Once you have read the data below, please repeat all of it exactly.

────────────────────────────────────────

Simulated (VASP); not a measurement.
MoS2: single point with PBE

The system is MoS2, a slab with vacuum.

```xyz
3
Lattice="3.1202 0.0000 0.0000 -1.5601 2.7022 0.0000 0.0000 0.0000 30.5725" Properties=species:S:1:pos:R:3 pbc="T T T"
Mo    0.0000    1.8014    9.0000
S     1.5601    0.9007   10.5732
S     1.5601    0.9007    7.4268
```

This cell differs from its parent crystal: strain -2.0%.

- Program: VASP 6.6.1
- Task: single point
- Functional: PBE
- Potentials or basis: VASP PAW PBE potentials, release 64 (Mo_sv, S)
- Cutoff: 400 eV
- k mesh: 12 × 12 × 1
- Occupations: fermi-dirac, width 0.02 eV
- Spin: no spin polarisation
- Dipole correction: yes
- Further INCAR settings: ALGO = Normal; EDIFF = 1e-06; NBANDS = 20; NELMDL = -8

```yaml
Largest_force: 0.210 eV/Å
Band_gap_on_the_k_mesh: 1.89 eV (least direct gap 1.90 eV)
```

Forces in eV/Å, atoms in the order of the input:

────────────────────────────────────────

Written answer >>
Simulated (VASP); not a measurement.
MoS2: single point with PBE

The system is MoS2, a slab with vacuum.

```xyz
3
Lattice="3.1202 0.0000 0.0000 -1.5601 2.7022 0.0000 0.0000 0.0000 30.5725" Properties=species:S:1:pos:R:3 pbc="T T T"
Mo    0.0000    1.8014    9.0000
S     1.5601    0.9007   10.5732
S     1.5601    0.9007    7.4268
```

This cell differs from its parent crystal: strain -2.0%.

- Program: VASP 6.6.1
- Task: single point
- Functional: PBE
- Potentials or basis: VASP PAW PBE potentials, release 64 (Mo_sv, S)
- Cutoff: 400 eV
- k mesh: 12 × 12 × 1
- Occupations: fermi-dirac, width 0.02 eV
- Spin: no spin polarisation
- Dipole correction: yes
- Further INCAR settings: ALGO = Normal; EDIFF = 1e-06; NBANDS = 20; NELMDL = -8

```yaml
Largest_force: 0.210 eV/Å
Band_gap_on_the_k_mesh: 1.89 eV (least direct gap 1.90 eV)
```

Forces in eV/Å, atoms in the order of the input:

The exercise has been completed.